Assigned task ->
Reproduce the whole listing, keeping every character the same.

Given information Block Start

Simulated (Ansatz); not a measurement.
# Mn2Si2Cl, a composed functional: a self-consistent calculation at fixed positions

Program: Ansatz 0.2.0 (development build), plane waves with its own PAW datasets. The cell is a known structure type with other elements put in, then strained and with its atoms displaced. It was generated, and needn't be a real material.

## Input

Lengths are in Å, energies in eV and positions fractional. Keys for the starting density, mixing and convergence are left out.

Given information Block End

Your response ->
Simulated (Ansatz); not a measurement.
# Mn2Si2Cl, a composed functional: a self-consistent calculation at fixed positions

Program: Ansatz 0.2.0 (development build), plane waves with its own PAW datasets. The cell is a known structure type with other elements put in, then strained and with its atoms displaced. It was generated, and needn't be a real material.

## Input

Lengths are in Å, energies in eV and positions fractional. Keys for the starting density, mixing and convergence are left out.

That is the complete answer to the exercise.